Work order.
The entries are to be output once more, word for word.

Entries shown.
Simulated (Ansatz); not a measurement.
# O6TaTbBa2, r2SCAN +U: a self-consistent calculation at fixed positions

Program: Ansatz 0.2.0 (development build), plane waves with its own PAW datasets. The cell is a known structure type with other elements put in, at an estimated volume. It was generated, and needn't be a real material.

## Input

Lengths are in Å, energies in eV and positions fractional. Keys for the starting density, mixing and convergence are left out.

Answer area.
Simulated (Ansatz); not a measurement.
# O6TaTbBa2, r2SCAN +U: a self-consistent calculation at fixed positions

Program: Ansatz 0.2.0 (development build), plane waves with its own PAW datasets. The cell is a known structure type with other elements put in, at an estimated volume. It was generated, and needn't be a real material.

## Input

Lengths are in Å, energies in eV and positions fractional. Keys for the starting density, mixing and convergence are left out.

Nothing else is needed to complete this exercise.